Work instruction
Retype every entry below exactly as it stands.

________________________

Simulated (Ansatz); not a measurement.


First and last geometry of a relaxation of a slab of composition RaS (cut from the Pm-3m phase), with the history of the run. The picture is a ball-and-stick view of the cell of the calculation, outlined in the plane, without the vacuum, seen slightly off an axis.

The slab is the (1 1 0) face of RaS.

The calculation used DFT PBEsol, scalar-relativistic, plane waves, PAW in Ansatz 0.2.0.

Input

________________________

Problem solution
Simulated (Ansatz); not a measurement.


First and last geometry of a relaxation of a slab of composition RaS (cut from the Pm-3m phase), with the history of the run. The picture is a ball-and-stick view of the cell of the calculation, outlined in the plane, without the vacuum, seen slightly off an axis.

The slab is the (1 1 0) face of RaS.

The calculation used DFT PBEsol, scalar-relativistic, plane waves, PAW in Ansatz 0.2.0.

Input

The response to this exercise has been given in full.